_Data supplied_:
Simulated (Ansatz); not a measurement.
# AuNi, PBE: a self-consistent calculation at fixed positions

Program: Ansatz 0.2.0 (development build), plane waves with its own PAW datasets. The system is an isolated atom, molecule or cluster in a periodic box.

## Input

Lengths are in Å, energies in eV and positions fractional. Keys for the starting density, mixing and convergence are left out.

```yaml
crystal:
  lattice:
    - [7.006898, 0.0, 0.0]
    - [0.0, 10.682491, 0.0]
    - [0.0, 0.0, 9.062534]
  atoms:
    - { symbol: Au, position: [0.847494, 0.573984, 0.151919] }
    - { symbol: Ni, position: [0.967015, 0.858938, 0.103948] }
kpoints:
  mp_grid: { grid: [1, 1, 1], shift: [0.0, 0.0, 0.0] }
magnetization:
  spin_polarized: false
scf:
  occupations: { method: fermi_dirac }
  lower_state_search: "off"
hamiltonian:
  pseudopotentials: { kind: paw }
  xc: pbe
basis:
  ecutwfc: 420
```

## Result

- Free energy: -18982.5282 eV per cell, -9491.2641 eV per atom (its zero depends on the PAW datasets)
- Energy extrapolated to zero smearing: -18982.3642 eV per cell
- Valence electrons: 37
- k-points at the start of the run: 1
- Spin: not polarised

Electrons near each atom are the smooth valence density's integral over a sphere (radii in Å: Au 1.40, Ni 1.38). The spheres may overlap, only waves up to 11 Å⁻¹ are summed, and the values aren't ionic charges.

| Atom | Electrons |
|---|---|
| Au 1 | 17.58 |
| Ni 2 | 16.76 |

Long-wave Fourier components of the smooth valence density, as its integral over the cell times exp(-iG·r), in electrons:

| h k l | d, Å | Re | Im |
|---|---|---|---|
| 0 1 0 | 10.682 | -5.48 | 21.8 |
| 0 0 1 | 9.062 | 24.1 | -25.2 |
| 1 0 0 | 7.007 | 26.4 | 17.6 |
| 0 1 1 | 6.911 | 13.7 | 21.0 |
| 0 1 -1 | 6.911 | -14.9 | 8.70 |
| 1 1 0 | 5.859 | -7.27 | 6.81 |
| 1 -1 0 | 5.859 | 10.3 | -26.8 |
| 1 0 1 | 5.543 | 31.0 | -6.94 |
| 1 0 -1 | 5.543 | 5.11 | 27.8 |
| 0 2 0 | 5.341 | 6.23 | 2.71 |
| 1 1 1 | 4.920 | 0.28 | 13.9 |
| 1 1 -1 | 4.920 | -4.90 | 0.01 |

_Assignment_: Return, word for word, every line from the top of the entries down to the line that holds "0.28 | 13.9 |", both included.

_Exercise result_:
Simulated (Ansatz); not a measurement.
# AuNi, PBE: a self-consistent calculation at fixed positions

Program: Ansatz 0.2.0 (development build), plane waves with its own PAW datasets. The system is an isolated atom, molecule or cluster in a periodic box.

## Input

Lengths are in Å, energies in eV and positions fractional. Keys for the starting density, mixing and convergence are left out.

```yaml
crystal:
  lattice:
    - [7.006898, 0.0, 0.0]
    - [0.0, 10.682491, 0.0]
    - [0.0, 0.0, 9.062534]
  atoms:
    - { symbol: Au, position: [0.847494, 0.573984, 0.151919] }
    - { symbol: Ni, position: [0.967015, 0.858938, 0.103948] }
kpoints:
  mp_grid: { grid: [1, 1, 1], shift: [0.0, 0.0, 0.0] }
magnetization:
  spin_polarized: false
scf:
  occupations: { method: fermi_dirac }
  lower_state_search: "off"
hamiltonian:
  pseudopotentials: { kind: paw }
  xc: pbe
basis:
  ecutwfc: 420
```

## Result

- Free energy: -18982.5282 eV per cell, -9491.2641 eV per atom (its zero depends on the PAW datasets)
- Energy extrapolated to zero smearing: -18982.3642 eV per cell
- Valence electrons: 37
- k-points at the start of the run: 1
- Spin: not polarised

Electrons near each atom are the smooth valence density's integral over a sphere (radii in Å: Au 1.40, Ni 1.38). The spheres may overlap, only waves up to 11 Å⁻¹ are summed, and the values aren't ionic charges.

| Atom | Electrons |
|---|---|
| Au 1 | 17.58 |
| Ni 2 | 16.76 |

Long-wave Fourier components of the smooth valence density, as its integral over the cell times exp(-iG·r), in electrons:

| h k l | d, Å | Re | Im |
|---|---|---|---|
| 0 1 0 | 10.682 | -5.48 | 21.8 |
| 0 0 1 | 9.062 | 24.1 | -25.2 |
| 1 0 0 | 7.007 | 26.4 | 17.6 |
| 0 1 1 | 6.911 | 13.7 | 21.0 |
| 0 1 -1 | 6.911 | -14.9 | 8.70 |
| 1 1 0 | 5.859 | -7.27 | 6.81 |
| 1 -1 0 | 5.859 | 10.3 | -26.8 |
| 1 0 1 | 5.543 | 31.0 | -6.94 |
| 1 0 -1 | 5.543 | 5.11 | 27.8 |
| 0 2 0 | 5.341 | 6.23 | 2.71 |
| 1 1 1 | 4.920 | 0.28 | 13.9 |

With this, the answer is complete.